# Brief
Print the full listing exactly.

# Excerpted records
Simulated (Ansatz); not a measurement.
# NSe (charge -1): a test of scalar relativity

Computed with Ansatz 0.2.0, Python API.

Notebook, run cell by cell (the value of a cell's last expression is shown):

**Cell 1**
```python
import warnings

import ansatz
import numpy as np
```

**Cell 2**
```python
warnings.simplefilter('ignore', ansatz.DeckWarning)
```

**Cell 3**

# Task output
Simulated (Ansatz); not a measurement.
# NSe (charge -1): a test of scalar relativity

Computed with Ansatz 0.2.0, Python API.

Notebook, run cell by cell (the value of a cell's last expression is shown):

**Cell 1**
```python
import warnings

import ansatz
import numpy as np
```

**Cell 2**
```python
warnings.simplefilter('ignore', ansatz.DeckWarning)
```

**Cell 3**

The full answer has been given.